**WORK REQUEST:**
Some entries follow. Reproduce exactly the lines starting at the one with "Computed with r2SCAN" and stopping after the one with "-1.94 | 1.48 | -0.11 |".

**DATASET RECORDS:**
- Opening Delimiter -

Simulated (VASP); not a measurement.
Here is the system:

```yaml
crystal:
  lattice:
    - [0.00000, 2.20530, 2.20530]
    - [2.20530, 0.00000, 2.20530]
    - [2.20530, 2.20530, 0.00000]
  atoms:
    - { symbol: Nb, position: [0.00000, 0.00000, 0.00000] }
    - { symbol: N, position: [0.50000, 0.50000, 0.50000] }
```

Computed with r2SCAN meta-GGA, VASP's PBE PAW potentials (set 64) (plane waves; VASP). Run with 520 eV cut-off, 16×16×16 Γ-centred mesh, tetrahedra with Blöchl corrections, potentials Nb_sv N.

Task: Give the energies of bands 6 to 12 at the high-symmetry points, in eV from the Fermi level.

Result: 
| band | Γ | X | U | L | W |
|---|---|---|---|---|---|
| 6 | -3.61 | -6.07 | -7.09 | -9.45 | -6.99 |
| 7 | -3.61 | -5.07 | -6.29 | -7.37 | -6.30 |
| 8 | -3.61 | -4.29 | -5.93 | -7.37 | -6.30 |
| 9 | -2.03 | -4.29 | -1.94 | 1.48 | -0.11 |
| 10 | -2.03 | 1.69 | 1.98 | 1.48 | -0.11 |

- Closing Delimiter -

**WRITTEN SOLUTION:**
Computed with r2SCAN meta-GGA, VASP's PBE PAW potentials (set 64) (plane waves; VASP). Run with 520 eV cut-off, 16×16×16 Γ-centred mesh, tetrahedra with Blöchl corrections, potentials Nb_sv N.

Task: Give the energies of bands 6 to 12 at the high-symmetry points, in eV from the Fermi level.

Result: 
| band | Γ | X | U | L | W |
|---|---|---|---|---|---|
| 6 | -3.61 | -6.07 | -7.09 | -9.45 | -6.99 |
| 7 | -3.61 | -5.07 | -6.29 | -7.37 | -6.30 |
| 8 | -3.61 | -4.29 | -5.93 | -7.37 | -6.30 |
| 9 | -2.03 | -4.29 | -1.94 | 1.48 | -0.11 |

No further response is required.